▸ ASSIGNED TASK
Reproduce the records word for word, from the first line to the line containing "N 3 | 5.37 |".

↓↓↓

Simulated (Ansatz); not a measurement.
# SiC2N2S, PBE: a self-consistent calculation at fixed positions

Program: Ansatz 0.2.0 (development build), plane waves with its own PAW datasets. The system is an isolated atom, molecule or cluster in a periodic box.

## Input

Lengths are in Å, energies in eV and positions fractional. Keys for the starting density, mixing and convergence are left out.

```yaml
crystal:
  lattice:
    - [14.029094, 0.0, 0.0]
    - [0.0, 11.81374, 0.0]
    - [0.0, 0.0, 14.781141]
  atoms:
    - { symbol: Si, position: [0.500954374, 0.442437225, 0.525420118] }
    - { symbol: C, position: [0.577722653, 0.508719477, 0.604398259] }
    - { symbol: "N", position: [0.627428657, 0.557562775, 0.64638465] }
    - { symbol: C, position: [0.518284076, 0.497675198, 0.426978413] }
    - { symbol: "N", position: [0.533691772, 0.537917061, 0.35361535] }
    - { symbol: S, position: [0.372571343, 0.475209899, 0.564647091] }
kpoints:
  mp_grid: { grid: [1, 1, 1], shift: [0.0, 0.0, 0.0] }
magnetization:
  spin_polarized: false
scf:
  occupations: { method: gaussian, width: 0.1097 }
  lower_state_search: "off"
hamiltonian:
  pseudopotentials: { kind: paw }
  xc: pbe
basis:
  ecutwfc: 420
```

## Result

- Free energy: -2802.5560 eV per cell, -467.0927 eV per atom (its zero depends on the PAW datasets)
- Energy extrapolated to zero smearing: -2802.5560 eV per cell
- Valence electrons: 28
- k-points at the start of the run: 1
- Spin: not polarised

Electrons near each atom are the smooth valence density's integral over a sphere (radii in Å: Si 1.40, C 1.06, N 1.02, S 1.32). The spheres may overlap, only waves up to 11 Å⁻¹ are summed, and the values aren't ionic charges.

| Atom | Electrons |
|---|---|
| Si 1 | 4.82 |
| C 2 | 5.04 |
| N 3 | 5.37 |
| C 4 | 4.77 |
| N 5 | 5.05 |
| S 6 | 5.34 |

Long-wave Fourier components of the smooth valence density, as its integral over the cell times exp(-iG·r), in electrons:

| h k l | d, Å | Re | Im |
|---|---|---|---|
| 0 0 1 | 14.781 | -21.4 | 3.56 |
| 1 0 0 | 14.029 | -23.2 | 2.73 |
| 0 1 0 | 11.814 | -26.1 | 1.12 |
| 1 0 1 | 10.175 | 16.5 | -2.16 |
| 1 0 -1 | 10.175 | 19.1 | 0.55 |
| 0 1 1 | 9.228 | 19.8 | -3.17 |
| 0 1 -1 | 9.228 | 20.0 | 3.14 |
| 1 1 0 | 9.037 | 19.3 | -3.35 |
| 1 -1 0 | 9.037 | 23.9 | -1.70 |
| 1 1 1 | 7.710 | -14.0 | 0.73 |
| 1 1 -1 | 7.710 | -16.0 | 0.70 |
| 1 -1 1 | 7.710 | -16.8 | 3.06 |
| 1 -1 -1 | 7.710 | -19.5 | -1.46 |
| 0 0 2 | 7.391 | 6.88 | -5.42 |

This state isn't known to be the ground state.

↑↑↑

▸ ANSWER AREA
Simulated (Ansatz); not a measurement.
# SiC2N2S, PBE: a self-consistent calculation at fixed positions

Program: Ansatz 0.2.0 (development build), plane waves with its own PAW datasets. The system is an isolated atom, molecule or cluster in a periodic box.

## Input

Lengths are in Å, energies in eV and positions fractional. Keys for the starting density, mixing and convergence are left out.

```yaml
crystal:
  lattice:
    - [14.029094, 0.0, 0.0]
    - [0.0, 11.81374, 0.0]
    - [0.0, 0.0, 14.781141]
  atoms:
    - { symbol: Si, position: [0.500954374, 0.442437225, 0.525420118] }
    - { symbol: C, position: [0.577722653, 0.508719477, 0.604398259] }
    - { symbol: "N", position: [0.627428657, 0.557562775, 0.64638465] }
    - { symbol: C, position: [0.518284076, 0.497675198, 0.426978413] }
    - { symbol: "N", position: [0.533691772, 0.537917061, 0.35361535] }
    - { symbol: S, position: [0.372571343, 0.475209899, 0.564647091] }
kpoints:
  mp_grid: { grid: [1, 1, 1], shift: [0.0, 0.0, 0.0] }
magnetization:
  spin_polarized: false
scf:
  occupations: { method: gaussian, width: 0.1097 }
  lower_state_search: "off"
hamiltonian:
  pseudopotentials: { kind: paw }
  xc: pbe
basis:
  ecutwfc: 420
```

## Result

- Free energy: -2802.5560 eV per cell, -467.0927 eV per atom (its zero depends on the PAW datasets)
- Energy extrapolated to zero smearing: -2802.5560 eV per cell
- Valence electrons: 28
- k-points at the start of the run: 1
- Spin: not polarised

Electrons near each atom are the smooth valence density's integral over a sphere (radii in Å: Si 1.40, C 1.06, N 1.02, S 1.32). The spheres may overlap, only waves up to 11 Å⁻¹ are summed, and the values aren't ionic charges.

| Atom | Electrons |
|---|---|
| Si 1 | 4.82 |
| C 2 | 5.04 |
| N 3 | 5.37 |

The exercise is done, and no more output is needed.